Every line of the data should be retyped with no difference from the original.

** Entries supplied follows **

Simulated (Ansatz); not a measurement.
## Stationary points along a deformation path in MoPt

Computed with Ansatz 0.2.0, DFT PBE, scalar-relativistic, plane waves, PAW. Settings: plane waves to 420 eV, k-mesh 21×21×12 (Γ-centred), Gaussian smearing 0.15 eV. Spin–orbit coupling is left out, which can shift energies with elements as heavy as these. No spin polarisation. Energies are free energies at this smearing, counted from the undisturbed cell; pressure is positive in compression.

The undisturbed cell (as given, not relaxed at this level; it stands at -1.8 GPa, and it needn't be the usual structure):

** End of Entries supplied **

**Answer area**
Simulated (Ansatz); not a measurement.
## Stationary points along a deformation path in MoPt

Computed with Ansatz 0.2.0, DFT PBE, scalar-relativistic, plane waves, PAW. Settings: plane waves to 420 eV, k-mesh 21×21×12 (Γ-centred), Gaussian smearing 0.15 eV. Spin–orbit coupling is left out, which can shift energies with elements as heavy as these. No spin polarisation. Energies are free energies at this smearing, counted from the undisturbed cell; pressure is positive in compression.

The undisturbed cell (as given, not relaxed at this level; it stands at -1.8 GPa, and it needn't be the usual structure):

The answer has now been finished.